▶ [REQUIREMENT]: Begin at the first line below and copy each line exactly, ending with the line where "10 | 0.75 |" appears.

▶ [STUDY MATERIAL]:
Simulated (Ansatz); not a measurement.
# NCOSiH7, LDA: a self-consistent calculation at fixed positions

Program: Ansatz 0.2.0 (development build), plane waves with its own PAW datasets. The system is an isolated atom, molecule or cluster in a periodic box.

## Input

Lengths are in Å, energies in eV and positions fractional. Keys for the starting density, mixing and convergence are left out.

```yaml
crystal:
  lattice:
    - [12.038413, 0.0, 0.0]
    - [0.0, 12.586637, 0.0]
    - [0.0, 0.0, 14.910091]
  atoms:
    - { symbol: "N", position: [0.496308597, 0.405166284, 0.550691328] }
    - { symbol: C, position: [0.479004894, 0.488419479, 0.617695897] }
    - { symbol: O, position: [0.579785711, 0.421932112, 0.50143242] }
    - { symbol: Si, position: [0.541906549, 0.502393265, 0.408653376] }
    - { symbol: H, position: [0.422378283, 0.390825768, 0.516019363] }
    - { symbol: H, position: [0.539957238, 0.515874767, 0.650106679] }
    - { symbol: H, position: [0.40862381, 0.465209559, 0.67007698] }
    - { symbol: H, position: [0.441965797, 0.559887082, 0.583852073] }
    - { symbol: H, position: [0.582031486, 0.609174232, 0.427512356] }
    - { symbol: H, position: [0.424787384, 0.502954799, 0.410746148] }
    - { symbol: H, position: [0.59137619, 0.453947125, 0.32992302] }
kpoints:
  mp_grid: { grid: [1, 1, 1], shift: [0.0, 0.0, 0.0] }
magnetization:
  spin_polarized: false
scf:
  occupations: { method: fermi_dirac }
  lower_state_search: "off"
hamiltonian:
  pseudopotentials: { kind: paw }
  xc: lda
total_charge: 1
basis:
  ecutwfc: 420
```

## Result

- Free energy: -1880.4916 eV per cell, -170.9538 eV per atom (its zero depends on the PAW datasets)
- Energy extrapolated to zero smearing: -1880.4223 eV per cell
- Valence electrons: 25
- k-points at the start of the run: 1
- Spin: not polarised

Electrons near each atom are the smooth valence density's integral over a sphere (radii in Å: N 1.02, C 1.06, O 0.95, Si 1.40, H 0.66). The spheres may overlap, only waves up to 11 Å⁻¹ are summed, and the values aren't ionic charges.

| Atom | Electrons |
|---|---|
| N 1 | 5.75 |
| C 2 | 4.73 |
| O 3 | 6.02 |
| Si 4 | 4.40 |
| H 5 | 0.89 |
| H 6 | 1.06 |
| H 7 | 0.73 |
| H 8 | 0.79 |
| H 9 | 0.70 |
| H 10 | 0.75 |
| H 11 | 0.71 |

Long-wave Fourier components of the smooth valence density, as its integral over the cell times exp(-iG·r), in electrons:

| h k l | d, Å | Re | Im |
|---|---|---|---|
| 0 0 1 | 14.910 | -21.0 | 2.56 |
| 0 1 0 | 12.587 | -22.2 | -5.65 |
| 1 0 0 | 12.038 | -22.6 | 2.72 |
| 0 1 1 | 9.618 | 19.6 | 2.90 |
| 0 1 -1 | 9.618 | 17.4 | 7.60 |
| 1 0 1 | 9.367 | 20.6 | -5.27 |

▶ [EXERCISE SOLUTION]:
Simulated (Ansatz); not a measurement.
# NCOSiH7, LDA: a self-consistent calculation at fixed positions

Program: Ansatz 0.2.0 (development build), plane waves with its own PAW datasets. The system is an isolated atom, molecule or cluster in a periodic box.

## Input

Lengths are in Å, energies in eV and positions fractional. Keys for the starting density, mixing and convergence are left out.

```yaml
crystal:
  lattice:
    - [12.038413, 0.0, 0.0]
    - [0.0, 12.586637, 0.0]
    - [0.0, 0.0, 14.910091]
  atoms:
    - { symbol: "N", position: [0.496308597, 0.405166284, 0.550691328] }
    - { symbol: C, position: [0.479004894, 0.488419479, 0.617695897] }
    - { symbol: O, position: [0.579785711, 0.421932112, 0.50143242] }
    - { symbol: Si, position: [0.541906549, 0.502393265, 0.408653376] }
    - { symbol: H, position: [0.422378283, 0.390825768, 0.516019363] }
    - { symbol: H, position: [0.539957238, 0.515874767, 0.650106679] }
    - { symbol: H, position: [0.40862381, 0.465209559, 0.67007698] }
    - { symbol: H, position: [0.441965797, 0.559887082, 0.583852073] }
    - { symbol: H, position: [0.582031486, 0.609174232, 0.427512356] }
    - { symbol: H, position: [0.424787384, 0.502954799, 0.410746148] }
    - { symbol: H, position: [0.59137619, 0.453947125, 0.32992302] }
kpoints:
  mp_grid: { grid: [1, 1, 1], shift: [0.0, 0.0, 0.0] }
magnetization:
  spin_polarized: false
scf:
  occupations: { method: fermi_dirac }
  lower_state_search: "off"
hamiltonian:
  pseudopotentials: { kind: paw }
  xc: lda
total_charge: 1
basis:
  ecutwfc: 420
```

## Result

- Free energy: -1880.4916 eV per cell, -170.9538 eV per atom (its zero depends on the PAW datasets)
- Energy extrapolated to zero smearing: -1880.4223 eV per cell
- Valence electrons: 25
- k-points at the start of the run: 1
- Spin: not polarised

Electrons near each atom are the smooth valence density's integral over a sphere (radii in Å: N 1.02, C 1.06, O 0.95, Si 1.40, H 0.66). The spheres may overlap, only waves up to 11 Å⁻¹ are summed, and the values aren't ionic charges.

| Atom | Electrons |
|---|---|
| N 1 | 5.75 |
| C 2 | 4.73 |
| O 3 | 6.02 |
| Si 4 | 4.40 |
| H 5 | 0.89 |
| H 6 | 1.06 |
| H 7 | 0.73 |
| H 8 | 0.79 |
| H 9 | 0.70 |
| H 10 | 0.75 |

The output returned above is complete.